Top of Given entries
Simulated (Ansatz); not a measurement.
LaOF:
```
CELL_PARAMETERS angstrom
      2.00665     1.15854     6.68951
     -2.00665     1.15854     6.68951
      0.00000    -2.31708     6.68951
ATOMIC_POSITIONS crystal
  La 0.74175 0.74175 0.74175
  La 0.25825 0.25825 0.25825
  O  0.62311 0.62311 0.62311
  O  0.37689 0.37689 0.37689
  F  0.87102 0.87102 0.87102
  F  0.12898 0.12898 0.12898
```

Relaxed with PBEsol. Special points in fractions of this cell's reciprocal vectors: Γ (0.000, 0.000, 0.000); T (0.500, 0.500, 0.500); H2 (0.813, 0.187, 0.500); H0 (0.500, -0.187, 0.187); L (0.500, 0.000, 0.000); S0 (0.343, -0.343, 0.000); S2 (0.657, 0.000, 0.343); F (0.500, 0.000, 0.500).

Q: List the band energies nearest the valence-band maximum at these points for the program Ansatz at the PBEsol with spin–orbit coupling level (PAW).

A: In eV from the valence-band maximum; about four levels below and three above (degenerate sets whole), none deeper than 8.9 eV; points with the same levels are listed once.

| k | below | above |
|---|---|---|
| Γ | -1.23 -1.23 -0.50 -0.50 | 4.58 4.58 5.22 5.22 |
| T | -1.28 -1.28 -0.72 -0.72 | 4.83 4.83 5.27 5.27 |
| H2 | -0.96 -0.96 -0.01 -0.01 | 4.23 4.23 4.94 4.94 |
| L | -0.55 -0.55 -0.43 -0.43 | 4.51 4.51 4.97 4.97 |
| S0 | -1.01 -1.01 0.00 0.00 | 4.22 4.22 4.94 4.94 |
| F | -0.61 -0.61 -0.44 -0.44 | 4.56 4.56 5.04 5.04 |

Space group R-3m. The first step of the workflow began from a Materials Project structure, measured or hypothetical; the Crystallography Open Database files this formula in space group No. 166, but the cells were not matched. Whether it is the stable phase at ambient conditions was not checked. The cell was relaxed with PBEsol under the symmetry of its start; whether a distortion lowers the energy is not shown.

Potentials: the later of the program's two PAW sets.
Bottom of Given entries

- **Assigned task**
The output must consist solely of the lines from the first line of the records through the line containing "4.22 4.94 4.94 |", reproduced exactly.

- **Answer box**
Simulated (Ansatz); not a measurement.
LaOF:
```
CELL_PARAMETERS angstrom
      2.00665     1.15854     6.68951
     -2.00665     1.15854     6.68951
      0.00000    -2.31708     6.68951
ATOMIC_POSITIONS crystal
  La 0.74175 0.74175 0.74175
  La 0.25825 0.25825 0.25825
  O  0.62311 0.62311 0.62311
  O  0.37689 0.37689 0.37689
  F  0.87102 0.87102 0.87102
  F  0.12898 0.12898 0.12898
```

Relaxed with PBEsol. Special points in fractions of this cell's reciprocal vectors: Γ (0.000, 0.000, 0.000); T (0.500, 0.500, 0.500); H2 (0.813, 0.187, 0.500); H0 (0.500, -0.187, 0.187); L (0.500, 0.000, 0.000); S0 (0.343, -0.343, 0.000); S2 (0.657, 0.000, 0.343); F (0.500, 0.000, 0.500).

Q: List the band energies nearest the valence-band maximum at these points for the program Ansatz at the PBEsol with spin–orbit coupling level (PAW).

A: In eV from the valence-band maximum; about four levels below and three above (degenerate sets whole), none deeper than 8.9 eV; points with the same levels are listed once.

| k | below | above |
|---|---|---|
| Γ | -1.23 -1.23 -0.50 -0.50 | 4.58 4.58 5.22 5.22 |
| T | -1.28 -1.28 -0.72 -0.72 | 4.83 4.83 5.27 5.27 |
| H2 | -0.96 -0.96 -0.01 -0.01 | 4.23 4.23 4.94 4.94 |
| L | -0.55 -0.55 -0.43 -0.43 | 4.51 4.51 4.97 4.97 |
| S0 | -1.01 -1.01 0.00 0.00 | 4.22 4.22 4.94 4.94 |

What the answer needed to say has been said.